/---

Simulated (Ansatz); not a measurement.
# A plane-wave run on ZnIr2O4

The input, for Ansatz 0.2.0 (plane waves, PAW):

\---

> [Action item] Make an exact transcription of all the records.

> [Written solution]
Simulated (Ansatz); not a measurement.
# A plane-wave run on ZnIr2O4

The input, for Ansatz 0.2.0 (plane waves, PAW):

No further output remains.